### Material provided
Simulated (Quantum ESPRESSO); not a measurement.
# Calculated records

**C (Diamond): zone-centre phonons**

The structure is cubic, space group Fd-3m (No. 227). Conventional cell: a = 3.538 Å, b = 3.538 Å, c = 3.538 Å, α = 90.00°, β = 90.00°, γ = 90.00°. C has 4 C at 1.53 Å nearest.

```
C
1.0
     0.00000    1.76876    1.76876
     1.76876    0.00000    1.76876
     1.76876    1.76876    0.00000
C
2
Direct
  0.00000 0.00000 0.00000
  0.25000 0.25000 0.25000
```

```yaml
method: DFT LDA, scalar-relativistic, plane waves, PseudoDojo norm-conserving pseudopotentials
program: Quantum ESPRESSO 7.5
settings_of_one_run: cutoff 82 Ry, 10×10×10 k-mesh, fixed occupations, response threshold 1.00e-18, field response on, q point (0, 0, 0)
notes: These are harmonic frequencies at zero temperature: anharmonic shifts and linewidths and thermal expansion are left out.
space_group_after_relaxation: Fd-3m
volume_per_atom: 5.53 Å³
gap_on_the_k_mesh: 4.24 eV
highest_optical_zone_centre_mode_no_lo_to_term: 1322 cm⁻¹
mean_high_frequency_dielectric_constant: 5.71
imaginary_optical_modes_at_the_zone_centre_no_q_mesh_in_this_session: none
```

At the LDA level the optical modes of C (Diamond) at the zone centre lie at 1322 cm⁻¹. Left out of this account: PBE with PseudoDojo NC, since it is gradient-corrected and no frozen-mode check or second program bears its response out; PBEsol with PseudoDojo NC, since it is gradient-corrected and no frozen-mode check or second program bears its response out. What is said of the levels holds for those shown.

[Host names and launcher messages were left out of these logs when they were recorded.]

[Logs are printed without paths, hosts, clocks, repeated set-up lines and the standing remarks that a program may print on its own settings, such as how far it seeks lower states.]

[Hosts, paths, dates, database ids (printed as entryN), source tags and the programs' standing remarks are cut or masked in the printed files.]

### Work instruction
An exact repetition of the material above is required, from its first line through the line holding "[Logs are printed", with nothing added.

### Response area
Simulated (Quantum ESPRESSO); not a measurement.
# Calculated records

**C (Diamond): zone-centre phonons**

The structure is cubic, space group Fd-3m (No. 227). Conventional cell: a = 3.538 Å, b = 3.538 Å, c = 3.538 Å, α = 90.00°, β = 90.00°, γ = 90.00°. C has 4 C at 1.53 Å nearest.

```
C
1.0
     0.00000    1.76876    1.76876
     1.76876    0.00000    1.76876
     1.76876    1.76876    0.00000
C
2
Direct
  0.00000 0.00000 0.00000
  0.25000 0.25000 0.25000
```

```yaml
method: DFT LDA, scalar-relativistic, plane waves, PseudoDojo norm-conserving pseudopotentials
program: Quantum ESPRESSO 7.5
settings_of_one_run: cutoff 82 Ry, 10×10×10 k-mesh, fixed occupations, response threshold 1.00e-18, field response on, q point (0, 0, 0)
notes: These are harmonic frequencies at zero temperature: anharmonic shifts and linewidths and thermal expansion are left out.
space_group_after_relaxation: Fd-3m
volume_per_atom: 5.53 Å³
gap_on_the_k_mesh: 4.24 eV
highest_optical_zone_centre_mode_no_lo_to_term: 1322 cm⁻¹
mean_high_frequency_dielectric_constant: 5.71
imaginary_optical_modes_at_the_zone_centre_no_q_mesh_in_this_session: none
```

At the LDA level the optical modes of C (Diamond) at the zone centre lie at 1322 cm⁻¹. Left out of this account: PBE with PseudoDojo NC, since it is gradient-corrected and no frozen-mode check or second program bears its response out; PBEsol with PseudoDojo NC, since it is gradient-corrected and no frozen-mode check or second program bears its response out. What is said of the levels holds for those shown.

[Host names and launcher messages were left out of these logs when they were recorded.]

[Logs are printed without paths, hosts, clocks, repeated set-up lines and the standing remarks that a program may print on its own settings, such as how far it seeks lower states.]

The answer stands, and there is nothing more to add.